When the line containing "## Step 1: The structure" is reached, include it and end there; set down verbatim every line before it, starting at the top of the records.

--

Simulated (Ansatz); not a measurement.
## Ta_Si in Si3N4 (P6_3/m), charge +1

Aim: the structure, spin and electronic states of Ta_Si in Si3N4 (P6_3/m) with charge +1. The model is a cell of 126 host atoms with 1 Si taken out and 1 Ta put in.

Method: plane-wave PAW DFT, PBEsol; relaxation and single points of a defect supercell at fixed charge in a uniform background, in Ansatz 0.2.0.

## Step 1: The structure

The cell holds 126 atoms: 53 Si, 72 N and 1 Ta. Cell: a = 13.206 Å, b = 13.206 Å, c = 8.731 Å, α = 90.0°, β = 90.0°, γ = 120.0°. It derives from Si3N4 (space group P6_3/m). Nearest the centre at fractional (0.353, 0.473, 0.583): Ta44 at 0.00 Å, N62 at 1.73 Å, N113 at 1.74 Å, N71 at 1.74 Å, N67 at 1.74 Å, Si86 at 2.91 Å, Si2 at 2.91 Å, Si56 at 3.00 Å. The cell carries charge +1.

--

→ **Written answer**
Simulated (Ansatz); not a measurement.
## Ta_Si in Si3N4 (P6_3/m), charge +1

Aim: the structure, spin and electronic states of Ta_Si in Si3N4 (P6_3/m) with charge +1. The model is a cell of 126 host atoms with 1 Si taken out and 1 Ta put in.

Method: plane-wave PAW DFT, PBEsol; relaxation and single points of a defect supercell at fixed charge in a uniform background, in Ansatz 0.2.0.

## Step 1: The structure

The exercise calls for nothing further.